--- Information shown Enclosed Below ---

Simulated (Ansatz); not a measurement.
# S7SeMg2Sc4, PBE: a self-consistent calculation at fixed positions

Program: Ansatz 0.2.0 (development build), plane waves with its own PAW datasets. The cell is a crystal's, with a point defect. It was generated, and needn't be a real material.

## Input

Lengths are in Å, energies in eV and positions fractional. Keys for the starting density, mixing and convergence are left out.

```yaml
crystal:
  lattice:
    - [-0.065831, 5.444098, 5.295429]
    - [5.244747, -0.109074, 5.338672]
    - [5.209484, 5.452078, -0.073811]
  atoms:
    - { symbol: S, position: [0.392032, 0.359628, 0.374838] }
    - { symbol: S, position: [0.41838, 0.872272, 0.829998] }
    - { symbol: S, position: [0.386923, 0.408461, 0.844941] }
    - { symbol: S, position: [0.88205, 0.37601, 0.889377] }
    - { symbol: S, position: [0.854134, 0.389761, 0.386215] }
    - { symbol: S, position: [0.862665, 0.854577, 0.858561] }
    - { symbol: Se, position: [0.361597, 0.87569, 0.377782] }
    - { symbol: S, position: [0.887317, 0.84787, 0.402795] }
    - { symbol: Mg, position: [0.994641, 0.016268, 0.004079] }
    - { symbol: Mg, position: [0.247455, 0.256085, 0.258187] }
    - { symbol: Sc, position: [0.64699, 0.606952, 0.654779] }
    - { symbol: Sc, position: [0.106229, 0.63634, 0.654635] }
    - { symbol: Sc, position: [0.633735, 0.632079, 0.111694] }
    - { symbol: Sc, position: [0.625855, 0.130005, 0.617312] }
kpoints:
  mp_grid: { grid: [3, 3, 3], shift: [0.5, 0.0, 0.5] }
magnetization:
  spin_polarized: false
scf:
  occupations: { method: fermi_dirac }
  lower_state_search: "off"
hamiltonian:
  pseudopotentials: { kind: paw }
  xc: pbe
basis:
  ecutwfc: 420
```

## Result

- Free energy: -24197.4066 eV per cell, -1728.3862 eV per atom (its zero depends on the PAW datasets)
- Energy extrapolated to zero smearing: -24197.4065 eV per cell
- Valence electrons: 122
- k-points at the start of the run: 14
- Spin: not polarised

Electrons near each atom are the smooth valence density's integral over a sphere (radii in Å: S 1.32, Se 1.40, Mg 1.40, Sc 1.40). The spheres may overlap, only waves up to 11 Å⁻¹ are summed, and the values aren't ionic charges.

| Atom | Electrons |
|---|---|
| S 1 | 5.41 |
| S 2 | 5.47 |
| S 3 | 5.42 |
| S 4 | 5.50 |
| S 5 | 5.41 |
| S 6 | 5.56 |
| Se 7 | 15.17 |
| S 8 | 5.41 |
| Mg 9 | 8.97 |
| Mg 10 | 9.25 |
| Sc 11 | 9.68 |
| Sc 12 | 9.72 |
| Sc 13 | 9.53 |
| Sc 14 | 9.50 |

--- End of Enclosed Information shown ---

▶ _Work task_: Each line from the beginning of the listing up to the line where "- Free energy: -24197.4066" appears needs to be given again exactly; please add nothing else.

▶ _Answer section_:
Simulated (Ansatz); not a measurement.
# S7SeMg2Sc4, PBE: a self-consistent calculation at fixed positions

Program: Ansatz 0.2.0 (development build), plane waves with its own PAW datasets. The cell is a crystal's, with a point defect. It was generated, and needn't be a real material.

## Input

Lengths are in Å, energies in eV and positions fractional. Keys for the starting density, mixing and convergence are left out.

```yaml
crystal:
  lattice:
    - [-0.065831, 5.444098, 5.295429]
    - [5.244747, -0.109074, 5.338672]
    - [5.209484, 5.452078, -0.073811]
  atoms:
    - { symbol: S, position: [0.392032, 0.359628, 0.374838] }
    - { symbol: S, position: [0.41838, 0.872272, 0.829998] }
    - { symbol: S, position: [0.386923, 0.408461, 0.844941] }
    - { symbol: S, position: [0.88205, 0.37601, 0.889377] }
    - { symbol: S, position: [0.854134, 0.389761, 0.386215] }
    - { symbol: S, position: [0.862665, 0.854577, 0.858561] }
    - { symbol: Se, position: [0.361597, 0.87569, 0.377782] }
    - { symbol: S, position: [0.887317, 0.84787, 0.402795] }
    - { symbol: Mg, position: [0.994641, 0.016268, 0.004079] }
    - { symbol: Mg, position: [0.247455, 0.256085, 0.258187] }
    - { symbol: Sc, position: [0.64699, 0.606952, 0.654779] }
    - { symbol: Sc, position: [0.106229, 0.63634, 0.654635] }
    - { symbol: Sc, position: [0.633735, 0.632079, 0.111694] }
    - { symbol: Sc, position: [0.625855, 0.130005, 0.617312] }
kpoints:
  mp_grid: { grid: [3, 3, 3], shift: [0.5, 0.0, 0.5] }
magnetization:
  spin_polarized: false
scf:
  occupations: { method: fermi_dirac }
  lower_state_search: "off"
hamiltonian:
  pseudopotentials: { kind: paw }
  xc: pbe
basis:
  ecutwfc: 420
```

## Result

- Free energy: -24197.4066 eV per cell, -1728.3862 eV per atom (its zero depends on the PAW datasets)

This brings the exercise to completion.